-=-=-=-=-

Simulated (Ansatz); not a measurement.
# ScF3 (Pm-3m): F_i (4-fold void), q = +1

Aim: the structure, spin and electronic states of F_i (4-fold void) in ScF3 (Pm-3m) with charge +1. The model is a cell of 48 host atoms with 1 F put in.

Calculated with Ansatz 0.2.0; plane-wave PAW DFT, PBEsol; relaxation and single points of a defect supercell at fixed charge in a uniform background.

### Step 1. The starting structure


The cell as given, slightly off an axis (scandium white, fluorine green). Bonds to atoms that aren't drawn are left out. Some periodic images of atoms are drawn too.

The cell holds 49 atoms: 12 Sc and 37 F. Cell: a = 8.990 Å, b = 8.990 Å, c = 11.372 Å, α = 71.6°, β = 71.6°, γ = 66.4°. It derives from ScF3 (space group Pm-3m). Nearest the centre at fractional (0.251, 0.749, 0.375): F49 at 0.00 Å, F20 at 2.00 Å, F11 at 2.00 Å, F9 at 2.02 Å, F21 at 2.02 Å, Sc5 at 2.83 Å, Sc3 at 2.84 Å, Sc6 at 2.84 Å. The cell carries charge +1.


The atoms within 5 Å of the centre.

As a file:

-=-=-=-=-

> Brief:
For this task, write out exactly the lines of the entries above, starting at the line with "### Step 1. The starting structure" and ending at the line with "The atoms within 5 Å of the centre.", both included, and no others.

> Written reply:
### Step 1. The starting structure


The cell as given, slightly off an axis (scandium white, fluorine green). Bonds to atoms that aren't drawn are left out. Some periodic images of atoms are drawn too.

The cell holds 49 atoms: 12 Sc and 37 F. Cell: a = 8.990 Å, b = 8.990 Å, c = 11.372 Å, α = 71.6°, β = 71.6°, γ = 66.4°. It derives from ScF3 (space group Pm-3m). Nearest the centre at fractional (0.251, 0.749, 0.375): F49 at 0.00 Å, F20 at 2.00 Å, F11 at 2.00 Å, F9 at 2.02 Å, F21 at 2.02 Å, Sc5 at 2.83 Å, Sc3 at 2.84 Å, Sc6 at 2.84 Å. The cell carries charge +1.


The atoms within 5 Å of the centre.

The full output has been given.